*** LISTED ENTRIES Section Begins ***
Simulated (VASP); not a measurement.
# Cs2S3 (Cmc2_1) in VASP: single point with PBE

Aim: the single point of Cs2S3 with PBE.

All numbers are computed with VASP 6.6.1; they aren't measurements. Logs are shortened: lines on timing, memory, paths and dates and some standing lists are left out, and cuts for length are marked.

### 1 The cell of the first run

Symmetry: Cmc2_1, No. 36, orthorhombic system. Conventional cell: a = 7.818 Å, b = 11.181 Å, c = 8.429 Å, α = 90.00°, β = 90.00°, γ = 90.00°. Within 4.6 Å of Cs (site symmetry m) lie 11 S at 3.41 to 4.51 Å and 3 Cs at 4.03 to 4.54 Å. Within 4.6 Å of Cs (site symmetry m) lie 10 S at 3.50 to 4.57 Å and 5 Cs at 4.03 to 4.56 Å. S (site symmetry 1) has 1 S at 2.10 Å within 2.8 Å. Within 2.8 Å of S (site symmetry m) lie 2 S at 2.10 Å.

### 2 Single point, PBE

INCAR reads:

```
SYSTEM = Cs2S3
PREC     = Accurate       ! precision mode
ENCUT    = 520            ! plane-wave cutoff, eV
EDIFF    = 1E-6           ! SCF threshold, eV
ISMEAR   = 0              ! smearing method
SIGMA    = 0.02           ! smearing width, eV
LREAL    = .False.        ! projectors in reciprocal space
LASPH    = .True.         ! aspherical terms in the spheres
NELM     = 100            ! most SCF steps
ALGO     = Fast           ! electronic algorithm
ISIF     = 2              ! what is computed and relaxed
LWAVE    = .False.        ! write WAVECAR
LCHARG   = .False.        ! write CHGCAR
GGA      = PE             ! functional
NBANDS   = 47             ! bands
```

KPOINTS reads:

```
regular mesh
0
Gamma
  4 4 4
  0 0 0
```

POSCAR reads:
*** LISTED ENTRIES Section Ends ***

# [REQUIREMENT]
Word for word, reproduce the listing above from its start up to and including the line that has "### 1 The cell of the first run". Give only those lines.

# [TASK RESPONSE]
Simulated (VASP); not a measurement.
# Cs2S3 (Cmc2_1) in VASP: single point with PBE

Aim: the single point of Cs2S3 with PBE.

All numbers are computed with VASP 6.6.1; they aren't measurements. Logs are shortened: lines on timing, memory, paths and dates and some standing lists are left out, and cuts for length are marked.

### 1 The cell of the first run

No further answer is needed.